- Task item: Quote the whole listing word for word, please.

Source information Start Marker

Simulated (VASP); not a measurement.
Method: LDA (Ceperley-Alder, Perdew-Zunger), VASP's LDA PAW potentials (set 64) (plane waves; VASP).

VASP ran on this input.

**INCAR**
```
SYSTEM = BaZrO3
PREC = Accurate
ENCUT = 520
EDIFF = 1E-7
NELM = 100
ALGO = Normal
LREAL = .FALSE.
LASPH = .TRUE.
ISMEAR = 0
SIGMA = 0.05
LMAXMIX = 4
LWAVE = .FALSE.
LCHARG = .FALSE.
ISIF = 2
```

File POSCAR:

Source information End Marker

- Exercise output:
Simulated (VASP); not a measurement.
Method: LDA (Ceperley-Alder, Perdew-Zunger), VASP's LDA PAW potentials (set 64) (plane waves; VASP).

VASP ran on this input.

**INCAR**
```
SYSTEM = BaZrO3
PREC = Accurate
ENCUT = 520
EDIFF = 1E-7
NELM = 100
ALGO = Normal
LREAL = .FALSE.
LASPH = .TRUE.
ISMEAR = 0
SIGMA = 0.05
LMAXMIX = 4
LWAVE = .FALSE.
LCHARG = .FALSE.
ISIF = 2
```

File POSCAR:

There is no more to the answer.